EXERCISE - Find "A run of VASP" and "Potentials or basis: VASP" in the records below. Copy the lines holding them and every line between, exactly, and no others.

SOURCE DATA -
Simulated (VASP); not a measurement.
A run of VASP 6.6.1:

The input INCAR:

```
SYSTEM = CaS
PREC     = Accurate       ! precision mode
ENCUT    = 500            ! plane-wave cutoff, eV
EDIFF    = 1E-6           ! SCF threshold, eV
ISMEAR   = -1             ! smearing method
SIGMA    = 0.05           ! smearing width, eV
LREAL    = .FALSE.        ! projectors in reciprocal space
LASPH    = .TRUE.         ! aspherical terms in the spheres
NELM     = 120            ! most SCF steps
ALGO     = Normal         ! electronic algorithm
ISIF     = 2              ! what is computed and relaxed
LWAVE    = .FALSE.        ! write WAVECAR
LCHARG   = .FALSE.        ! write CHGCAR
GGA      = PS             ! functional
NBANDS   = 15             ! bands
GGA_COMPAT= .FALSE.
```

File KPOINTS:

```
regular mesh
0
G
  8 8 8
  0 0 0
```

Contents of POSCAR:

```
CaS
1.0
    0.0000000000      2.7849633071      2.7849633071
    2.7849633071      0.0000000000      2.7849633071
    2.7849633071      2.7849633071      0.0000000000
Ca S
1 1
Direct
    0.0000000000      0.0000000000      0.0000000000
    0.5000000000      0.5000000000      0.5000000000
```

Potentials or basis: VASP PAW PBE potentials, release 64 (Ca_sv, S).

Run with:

TASK OUTPUT -
A run of VASP 6.6.1:

The input INCAR:

```
SYSTEM = CaS
PREC     = Accurate       ! precision mode
ENCUT    = 500            ! plane-wave cutoff, eV
EDIFF    = 1E-6           ! SCF threshold, eV
ISMEAR   = -1             ! smearing method
SIGMA    = 0.05           ! smearing width, eV
LREAL    = .FALSE.        ! projectors in reciprocal space
LASPH    = .TRUE.         ! aspherical terms in the spheres
NELM     = 120            ! most SCF steps
ALGO     = Normal         ! electronic algorithm
ISIF     = 2              ! what is computed and relaxed
LWAVE    = .FALSE.        ! write WAVECAR
LCHARG   = .FALSE.        ! write CHGCAR
GGA      = PS             ! functional
NBANDS   = 15             ! bands
GGA_COMPAT= .FALSE.
```

File KPOINTS:

```
regular mesh
0
G
  8 8 8
  0 0 0
```

Contents of POSCAR:

```
CaS
1.0
    0.0000000000      2.7849633071      2.7849633071
    2.7849633071      0.0000000000      2.7849633071
    2.7849633071      2.7849633071      0.0000000000
Ca S
1 1
Direct
    0.0000000000      0.0000000000      0.0000000000
    0.5000000000      0.5000000000      0.5000000000
```

Potentials or basis: VASP PAW PBE potentials, release 64 (Ca_sv, S).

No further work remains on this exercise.